***** Entries provided *****

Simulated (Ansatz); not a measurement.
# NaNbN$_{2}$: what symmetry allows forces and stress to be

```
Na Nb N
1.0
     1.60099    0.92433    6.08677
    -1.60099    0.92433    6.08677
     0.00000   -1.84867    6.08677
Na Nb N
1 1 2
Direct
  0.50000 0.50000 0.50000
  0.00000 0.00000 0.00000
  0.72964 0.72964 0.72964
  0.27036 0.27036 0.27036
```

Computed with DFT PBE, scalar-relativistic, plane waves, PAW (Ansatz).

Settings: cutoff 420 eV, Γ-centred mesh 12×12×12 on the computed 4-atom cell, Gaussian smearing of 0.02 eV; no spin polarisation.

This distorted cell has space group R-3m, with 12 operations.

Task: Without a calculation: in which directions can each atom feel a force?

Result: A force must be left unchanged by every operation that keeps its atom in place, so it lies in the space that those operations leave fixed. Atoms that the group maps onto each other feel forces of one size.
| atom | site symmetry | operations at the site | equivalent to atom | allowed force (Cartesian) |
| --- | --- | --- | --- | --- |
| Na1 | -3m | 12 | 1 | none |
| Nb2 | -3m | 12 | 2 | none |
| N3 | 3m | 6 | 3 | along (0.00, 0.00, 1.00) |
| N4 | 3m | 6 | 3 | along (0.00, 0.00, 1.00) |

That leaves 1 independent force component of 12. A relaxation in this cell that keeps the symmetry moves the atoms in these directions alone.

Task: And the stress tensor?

*****

### Assignment
From the first line to the last, retype the material exactly.

### Response box
Simulated (Ansatz); not a measurement.
# NaNbN$_{2}$: what symmetry allows forces and stress to be

```
Na Nb N
1.0
     1.60099    0.92433    6.08677
    -1.60099    0.92433    6.08677
     0.00000   -1.84867    6.08677
Na Nb N
1 1 2
Direct
  0.50000 0.50000 0.50000
  0.00000 0.00000 0.00000
  0.72964 0.72964 0.72964
  0.27036 0.27036 0.27036
```

Computed with DFT PBE, scalar-relativistic, plane waves, PAW (Ansatz).

Settings: cutoff 420 eV, Γ-centred mesh 12×12×12 on the computed 4-atom cell, Gaussian smearing of 0.02 eV; no spin polarisation.

This distorted cell has space group R-3m, with 12 operations.

Task: Without a calculation: in which directions can each atom feel a force?

Result: A force must be left unchanged by every operation that keeps its atom in place, so it lies in the space that those operations leave fixed. Atoms that the group maps onto each other feel forces of one size.
| atom | site symmetry | operations at the site | equivalent to atom | allowed force (Cartesian) |
| --- | --- | --- | --- | --- |
| Na1 | -3m | 12 | 1 | none |
| Nb2 | -3m | 12 | 2 | none |
| N3 | 3m | 6 | 3 | along (0.00, 0.00, 1.00) |
| N4 | 3m | 6 | 3 | along (0.00, 0.00, 1.00) |

That leaves 1 independent force component of 12. A relaxation in this cell that keeps the symmetry moves the atoms in these directions alone.

Task: And the stress tensor?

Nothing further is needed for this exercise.